┌─ Source data

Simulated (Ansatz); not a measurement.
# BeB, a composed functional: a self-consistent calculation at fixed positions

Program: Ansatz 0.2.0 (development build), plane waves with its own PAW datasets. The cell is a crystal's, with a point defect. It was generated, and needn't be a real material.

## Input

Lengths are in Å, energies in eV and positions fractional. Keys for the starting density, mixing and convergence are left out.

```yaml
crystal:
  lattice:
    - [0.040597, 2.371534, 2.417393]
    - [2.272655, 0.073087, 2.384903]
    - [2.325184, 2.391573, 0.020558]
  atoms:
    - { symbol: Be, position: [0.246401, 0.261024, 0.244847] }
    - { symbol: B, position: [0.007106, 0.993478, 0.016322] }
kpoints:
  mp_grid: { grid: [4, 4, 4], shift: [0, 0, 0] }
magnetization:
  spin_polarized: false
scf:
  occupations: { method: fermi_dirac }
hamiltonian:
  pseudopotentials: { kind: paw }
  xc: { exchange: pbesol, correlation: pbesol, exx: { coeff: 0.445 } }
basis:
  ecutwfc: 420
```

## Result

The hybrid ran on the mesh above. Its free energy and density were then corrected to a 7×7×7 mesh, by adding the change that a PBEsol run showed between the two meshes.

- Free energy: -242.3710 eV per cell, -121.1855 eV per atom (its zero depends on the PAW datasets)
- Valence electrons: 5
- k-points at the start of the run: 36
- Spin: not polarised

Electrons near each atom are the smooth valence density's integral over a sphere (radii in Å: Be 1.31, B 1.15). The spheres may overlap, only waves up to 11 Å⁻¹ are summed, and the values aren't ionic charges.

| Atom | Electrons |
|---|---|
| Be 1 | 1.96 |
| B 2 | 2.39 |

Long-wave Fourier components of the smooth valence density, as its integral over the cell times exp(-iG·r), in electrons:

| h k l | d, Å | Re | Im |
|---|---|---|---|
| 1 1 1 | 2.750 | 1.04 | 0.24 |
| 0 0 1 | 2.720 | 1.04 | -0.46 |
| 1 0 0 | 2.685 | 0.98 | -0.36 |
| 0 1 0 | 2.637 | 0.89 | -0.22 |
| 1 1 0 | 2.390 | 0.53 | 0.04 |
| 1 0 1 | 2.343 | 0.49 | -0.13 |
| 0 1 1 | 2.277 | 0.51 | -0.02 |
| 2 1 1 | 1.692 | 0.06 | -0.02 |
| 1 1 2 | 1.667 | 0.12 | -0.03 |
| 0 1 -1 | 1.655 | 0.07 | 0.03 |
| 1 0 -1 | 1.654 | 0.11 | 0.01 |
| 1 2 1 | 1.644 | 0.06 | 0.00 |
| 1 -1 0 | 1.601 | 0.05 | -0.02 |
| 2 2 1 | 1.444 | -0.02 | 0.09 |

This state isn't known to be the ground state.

└─

Beginning with the top line of the data above, output every line exactly until the one that contains "- Spin: not polarised", and include that one too.

**Answer section**
Simulated (Ansatz); not a measurement.
# BeB, a composed functional: a self-consistent calculation at fixed positions

Program: Ansatz 0.2.0 (development build), plane waves with its own PAW datasets. The cell is a crystal's, with a point defect. It was generated, and needn't be a real material.

## Input

Lengths are in Å, energies in eV and positions fractional. Keys for the starting density, mixing and convergence are left out.

```yaml
crystal:
  lattice:
    - [0.040597, 2.371534, 2.417393]
    - [2.272655, 0.073087, 2.384903]
    - [2.325184, 2.391573, 0.020558]
  atoms:
    - { symbol: Be, position: [0.246401, 0.261024, 0.244847] }
    - { symbol: B, position: [0.007106, 0.993478, 0.016322] }
kpoints:
  mp_grid: { grid: [4, 4, 4], shift: [0, 0, 0] }
magnetization:
  spin_polarized: false
scf:
  occupations: { method: fermi_dirac }
hamiltonian:
  pseudopotentials: { kind: paw }
  xc: { exchange: pbesol, correlation: pbesol, exx: { coeff: 0.445 } }
basis:
  ecutwfc: 420
```

## Result

The hybrid ran on the mesh above. Its free energy and density were then corrected to a 7×7×7 mesh, by adding the change that a PBEsol run showed between the two meshes.

- Free energy: -242.3710 eV per cell, -121.1855 eV per atom (its zero depends on the PAW datasets)
- Valence electrons: 5
- k-points at the start of the run: 36
- Spin: not polarised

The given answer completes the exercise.